> EXERCISE: The lines from the start of the data through the line containing "### 1 The molecule" are to be reproduced exactly, both ends included.

──────── RECORDS PROVIDED

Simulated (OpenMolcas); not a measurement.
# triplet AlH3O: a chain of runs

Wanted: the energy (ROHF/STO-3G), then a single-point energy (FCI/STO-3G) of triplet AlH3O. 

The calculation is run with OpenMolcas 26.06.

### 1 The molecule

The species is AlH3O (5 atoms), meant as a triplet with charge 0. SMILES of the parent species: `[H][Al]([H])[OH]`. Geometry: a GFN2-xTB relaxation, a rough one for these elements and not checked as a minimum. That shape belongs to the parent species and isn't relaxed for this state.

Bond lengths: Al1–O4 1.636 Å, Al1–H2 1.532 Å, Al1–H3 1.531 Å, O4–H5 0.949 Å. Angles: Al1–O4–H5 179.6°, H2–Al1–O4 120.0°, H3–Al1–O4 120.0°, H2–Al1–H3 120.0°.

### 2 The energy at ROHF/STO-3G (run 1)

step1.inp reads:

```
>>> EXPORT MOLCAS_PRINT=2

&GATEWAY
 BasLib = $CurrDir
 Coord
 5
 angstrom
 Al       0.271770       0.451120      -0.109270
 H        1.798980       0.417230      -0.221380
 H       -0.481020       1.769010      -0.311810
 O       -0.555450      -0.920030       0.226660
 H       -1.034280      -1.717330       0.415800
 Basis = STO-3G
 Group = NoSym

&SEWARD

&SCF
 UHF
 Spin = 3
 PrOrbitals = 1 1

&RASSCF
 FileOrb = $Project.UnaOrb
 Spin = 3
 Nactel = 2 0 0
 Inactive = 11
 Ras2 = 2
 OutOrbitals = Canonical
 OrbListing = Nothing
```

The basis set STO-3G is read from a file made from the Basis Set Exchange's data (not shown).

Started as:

────────────────

> ANSWER SECTION:
Simulated (OpenMolcas); not a measurement.
# triplet AlH3O: a chain of runs

Wanted: the energy (ROHF/STO-3G), then a single-point energy (FCI/STO-3G) of triplet AlH3O. 

The calculation is run with OpenMolcas 26.06.

### 1 The molecule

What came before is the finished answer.